***** DATASET EXTRACT

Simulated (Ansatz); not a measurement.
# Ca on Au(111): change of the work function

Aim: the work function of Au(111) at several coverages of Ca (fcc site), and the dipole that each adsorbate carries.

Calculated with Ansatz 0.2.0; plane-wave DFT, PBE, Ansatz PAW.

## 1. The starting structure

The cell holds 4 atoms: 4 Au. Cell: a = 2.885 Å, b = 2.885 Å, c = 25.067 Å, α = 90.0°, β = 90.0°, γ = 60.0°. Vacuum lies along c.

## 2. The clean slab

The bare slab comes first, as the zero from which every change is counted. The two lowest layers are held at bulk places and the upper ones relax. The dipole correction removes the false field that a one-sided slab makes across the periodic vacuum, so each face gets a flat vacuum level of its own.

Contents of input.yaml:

**********

The lines above from the one with "# Ca on Au(111): change of the work function" through the one with "## 1. The starting structure" are to be duplicated exactly, ends included, with nothing added.

### EXERCISE RESPONSE
# Ca on Au(111): change of the work function

Aim: the work function of Au(111) at several coverages of Ca (fcc site), and the dipole that each adsorbate carries.

Calculated with Ansatz 0.2.0; plane-wave DFT, PBE, Ansatz PAW.

## 1. The starting structure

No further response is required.